LISTED RECORDS |
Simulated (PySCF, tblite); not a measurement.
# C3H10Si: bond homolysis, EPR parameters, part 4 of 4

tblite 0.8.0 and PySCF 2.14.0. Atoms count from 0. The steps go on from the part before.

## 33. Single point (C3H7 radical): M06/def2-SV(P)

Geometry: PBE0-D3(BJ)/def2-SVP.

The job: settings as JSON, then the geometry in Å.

TASK ITEM |
Please give back the listing in full; each line must match exactly.

ANSWER SECTION |
Simulated (PySCF, tblite); not a measurement.
# C3H10Si: bond homolysis, EPR parameters, part 4 of 4

tblite 0.8.0 and PySCF 2.14.0. Atoms count from 0. The steps go on from the part before.

## 33. Single point (C3H7 radical): M06/def2-SV(P)

Geometry: PBE0-D3(BJ)/def2-SVP.

The job: settings as JSON, then the geometry in Å.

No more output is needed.